* * * * * * * * *

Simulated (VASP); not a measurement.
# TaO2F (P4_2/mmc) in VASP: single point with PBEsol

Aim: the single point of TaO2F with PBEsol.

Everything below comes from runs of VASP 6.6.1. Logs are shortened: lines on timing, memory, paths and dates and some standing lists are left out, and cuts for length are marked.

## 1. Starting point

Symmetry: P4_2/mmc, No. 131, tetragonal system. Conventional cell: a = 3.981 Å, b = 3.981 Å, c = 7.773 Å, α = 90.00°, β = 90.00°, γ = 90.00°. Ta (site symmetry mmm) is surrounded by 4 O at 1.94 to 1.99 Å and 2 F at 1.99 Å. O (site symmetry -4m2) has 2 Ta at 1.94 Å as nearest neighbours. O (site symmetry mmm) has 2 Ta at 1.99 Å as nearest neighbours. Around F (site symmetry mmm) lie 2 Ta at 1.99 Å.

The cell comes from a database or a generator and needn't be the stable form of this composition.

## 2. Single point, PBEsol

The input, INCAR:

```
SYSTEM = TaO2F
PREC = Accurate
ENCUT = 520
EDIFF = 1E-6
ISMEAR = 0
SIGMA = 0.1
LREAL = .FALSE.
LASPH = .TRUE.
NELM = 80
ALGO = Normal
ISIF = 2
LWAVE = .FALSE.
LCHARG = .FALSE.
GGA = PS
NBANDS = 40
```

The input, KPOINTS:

* * * * * * * * *

Action item
Your response should be the lines above from the first to the one containing "## 1. Starting point", inclusive, each given exactly.

Exercise output
Simulated (VASP); not a measurement.
# TaO2F (P4_2/mmc) in VASP: single point with PBEsol

Aim: the single point of TaO2F with PBEsol.

Everything below comes from runs of VASP 6.6.1. Logs are shortened: lines on timing, memory, paths and dates and some standing lists are left out, and cuts for length are marked.

## 1. Starting point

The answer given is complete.